> _REQUIRED ACTION_: Make an exact copy of every entry, from the first line to the last.

> _MATERIAL PROVIDED_:
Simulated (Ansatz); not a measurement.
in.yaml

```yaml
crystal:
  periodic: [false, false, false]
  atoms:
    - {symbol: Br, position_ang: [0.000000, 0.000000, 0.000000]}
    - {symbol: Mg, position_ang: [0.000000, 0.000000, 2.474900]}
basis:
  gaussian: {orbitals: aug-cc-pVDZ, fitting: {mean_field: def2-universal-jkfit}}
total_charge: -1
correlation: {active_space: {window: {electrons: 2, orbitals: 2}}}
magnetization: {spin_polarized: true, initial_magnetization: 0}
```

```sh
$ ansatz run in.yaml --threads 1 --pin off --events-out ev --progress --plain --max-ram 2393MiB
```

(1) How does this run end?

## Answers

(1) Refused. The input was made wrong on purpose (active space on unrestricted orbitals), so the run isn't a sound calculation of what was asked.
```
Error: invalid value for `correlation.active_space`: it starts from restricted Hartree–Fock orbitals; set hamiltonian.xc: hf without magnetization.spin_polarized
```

> _TASK RESULT_:
Simulated (Ansatz); not a measurement.
in.yaml

```yaml
crystal:
  periodic: [false, false, false]
  atoms:
    - {symbol: Br, position_ang: [0.000000, 0.000000, 0.000000]}
    - {symbol: Mg, position_ang: [0.000000, 0.000000, 2.474900]}
basis:
  gaussian: {orbitals: aug-cc-pVDZ, fitting: {mean_field: def2-universal-jkfit}}
total_charge: -1
correlation: {active_space: {window: {electrons: 2, orbitals: 2}}}
magnetization: {spin_polarized: true, initial_magnetization: 0}
```

```sh
$ ansatz run in.yaml --threads 1 --pin off --events-out ev --progress --plain --max-ram 2393MiB
```

(1) How does this run end?

## Answers

(1) Refused. The input was made wrong on purpose (active space on unrestricted orbitals), so the run isn't a sound calculation of what was asked.
```
Error: invalid value for `correlation.active_space`: it starts from restricted Hartree–Fock orbitals; set hamiltonian.xc: hf without magnetization.spin_polarized
```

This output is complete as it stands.